◆ Record set:
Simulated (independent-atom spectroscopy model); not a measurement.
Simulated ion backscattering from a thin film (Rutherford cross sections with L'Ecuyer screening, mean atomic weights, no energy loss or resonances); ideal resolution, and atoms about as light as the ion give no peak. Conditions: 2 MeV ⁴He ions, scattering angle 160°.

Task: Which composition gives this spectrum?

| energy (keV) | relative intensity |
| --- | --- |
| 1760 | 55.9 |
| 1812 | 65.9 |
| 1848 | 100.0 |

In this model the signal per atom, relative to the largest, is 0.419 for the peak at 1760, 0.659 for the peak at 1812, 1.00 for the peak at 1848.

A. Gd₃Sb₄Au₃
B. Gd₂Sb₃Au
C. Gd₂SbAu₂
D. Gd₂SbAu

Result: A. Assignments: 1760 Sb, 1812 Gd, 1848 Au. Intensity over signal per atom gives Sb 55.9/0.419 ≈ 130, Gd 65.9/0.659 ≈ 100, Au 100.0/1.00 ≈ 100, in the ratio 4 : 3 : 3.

◆ Assignment:
From the first line of the data above through the line containing "1848 | 100.0 |", set each line down again exactly; include both ends and omit everything else.

◆ Written reply:
Simulated (independent-atom spectroscopy model); not a measurement.
Simulated ion backscattering from a thin film (Rutherford cross sections with L'Ecuyer screening, mean atomic weights, no energy loss or resonances); ideal resolution, and atoms about as light as the ion give no peak. Conditions: 2 MeV ⁴He ions, scattering angle 160°.

Task: Which composition gives this spectrum?

| energy (keV) | relative intensity |
| --- | --- |
| 1760 | 55.9 |
| 1812 | 65.9 |
| 1848 | 100.0 |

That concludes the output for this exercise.